EXERCISE DATA:
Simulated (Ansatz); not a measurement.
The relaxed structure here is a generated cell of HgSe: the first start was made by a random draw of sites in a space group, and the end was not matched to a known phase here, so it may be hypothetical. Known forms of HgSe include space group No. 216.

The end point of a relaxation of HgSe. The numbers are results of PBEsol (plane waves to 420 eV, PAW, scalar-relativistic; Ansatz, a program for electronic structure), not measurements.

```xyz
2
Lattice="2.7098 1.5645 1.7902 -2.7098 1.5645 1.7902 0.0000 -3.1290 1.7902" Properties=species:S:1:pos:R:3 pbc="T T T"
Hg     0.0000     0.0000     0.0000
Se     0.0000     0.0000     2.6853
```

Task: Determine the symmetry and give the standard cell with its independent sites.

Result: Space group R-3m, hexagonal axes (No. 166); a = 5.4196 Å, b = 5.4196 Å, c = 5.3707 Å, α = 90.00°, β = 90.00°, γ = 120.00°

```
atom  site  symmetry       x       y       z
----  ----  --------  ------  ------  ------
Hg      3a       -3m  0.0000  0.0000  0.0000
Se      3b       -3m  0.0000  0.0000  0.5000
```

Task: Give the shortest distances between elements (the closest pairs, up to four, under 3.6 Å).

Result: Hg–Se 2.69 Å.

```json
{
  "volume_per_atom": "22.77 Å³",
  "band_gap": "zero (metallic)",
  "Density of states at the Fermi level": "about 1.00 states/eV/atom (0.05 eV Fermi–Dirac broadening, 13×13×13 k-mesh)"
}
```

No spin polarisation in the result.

WORK TASK: Top to bottom, set down the whole listing exactly.

YOUR RESPONSE:
Simulated (Ansatz); not a measurement.
The relaxed structure here is a generated cell of HgSe: the first start was made by a random draw of sites in a space group, and the end was not matched to a known phase here, so it may be hypothetical. Known forms of HgSe include space group No. 216.

The end point of a relaxation of HgSe. The numbers are results of PBEsol (plane waves to 420 eV, PAW, scalar-relativistic; Ansatz, a program for electronic structure), not measurements.

```xyz
2
Lattice="2.7098 1.5645 1.7902 -2.7098 1.5645 1.7902 0.0000 -3.1290 1.7902" Properties=species:S:1:pos:R:3 pbc="T T T"
Hg     0.0000     0.0000     0.0000
Se     0.0000     0.0000     2.6853
```

Task: Determine the symmetry and give the standard cell with its independent sites.

Result: Space group R-3m, hexagonal axes (No. 166); a = 5.4196 Å, b = 5.4196 Å, c = 5.3707 Å, α = 90.00°, β = 90.00°, γ = 120.00°

```
atom  site  symmetry       x       y       z
----  ----  --------  ------  ------  ------
Hg      3a       -3m  0.0000  0.0000  0.0000
Se      3b       -3m  0.0000  0.0000  0.5000
```

Task: Give the shortest distances between elements (the closest pairs, up to four, under 3.6 Å).

Result: Hg–Se 2.69 Å.

```json
{
  "volume_per_atom": "22.77 Å³",
  "band_gap": "zero (metallic)",
  "Density of states at the Fermi level": "about 1.00 states/eV/atom (0.05 eV Fermi–Dirac broadening, 13×13×13 k-mesh)"
}
```

No spin polarisation in the result.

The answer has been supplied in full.